Using the entries that follow, write out the line containing "The change in", the line containing "Reference input (self-consistent", and every line between them, exactly and nothing else.

[Opening DATASET RECORDS section]

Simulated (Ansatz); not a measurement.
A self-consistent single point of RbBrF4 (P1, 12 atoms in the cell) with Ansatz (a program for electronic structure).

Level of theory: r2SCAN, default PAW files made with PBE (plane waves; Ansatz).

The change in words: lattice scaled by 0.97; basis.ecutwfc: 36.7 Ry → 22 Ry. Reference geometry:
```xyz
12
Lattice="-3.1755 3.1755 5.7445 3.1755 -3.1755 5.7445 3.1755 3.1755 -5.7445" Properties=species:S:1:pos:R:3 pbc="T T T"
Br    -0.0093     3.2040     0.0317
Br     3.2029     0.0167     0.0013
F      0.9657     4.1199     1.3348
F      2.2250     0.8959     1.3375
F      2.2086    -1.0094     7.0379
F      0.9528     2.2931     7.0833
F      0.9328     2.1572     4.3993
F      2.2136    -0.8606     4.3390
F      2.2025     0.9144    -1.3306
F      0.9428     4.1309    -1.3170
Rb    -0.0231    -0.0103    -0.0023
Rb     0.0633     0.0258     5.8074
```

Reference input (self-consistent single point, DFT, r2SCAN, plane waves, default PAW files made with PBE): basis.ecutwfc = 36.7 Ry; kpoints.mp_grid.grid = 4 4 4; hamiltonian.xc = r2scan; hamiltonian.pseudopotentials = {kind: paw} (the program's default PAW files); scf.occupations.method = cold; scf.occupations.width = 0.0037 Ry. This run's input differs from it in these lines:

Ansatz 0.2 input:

[Closing DATASET RECORDS section]

§ **ANSWER SPACE**:
The change in words: lattice scaled by 0.97; basis.ecutwfc: 36.7 Ry → 22 Ry. Reference geometry:
```xyz
12
Lattice="-3.1755 3.1755 5.7445 3.1755 -3.1755 5.7445 3.1755 3.1755 -5.7445" Properties=species:S:1:pos:R:3 pbc="T T T"
Br    -0.0093     3.2040     0.0317
Br     3.2029     0.0167     0.0013
F      0.9657     4.1199     1.3348
F      2.2250     0.8959     1.3375
F      2.2086    -1.0094     7.0379
F      0.9528     2.2931     7.0833
F      0.9328     2.1572     4.3993
F      2.2136    -0.8606     4.3390
F      2.2025     0.9144    -1.3306
F      0.9428     4.1309    -1.3170
Rb    -0.0231    -0.0103    -0.0023
Rb     0.0633     0.0258     5.8074
```

Reference input (self-consistent single point, DFT, r2SCAN, plane waves, default PAW files made with PBE): basis.ecutwfc = 36.7 Ry; kpoints.mp_grid.grid = 4 4 4; hamiltonian.xc = r2scan; hamiltonian.pseudopotentials = {kind: paw} (the program's default PAW files); scf.occupations.method = cold; scf.occupations.width = 0.0037 Ry. This run's input differs from it in these lines:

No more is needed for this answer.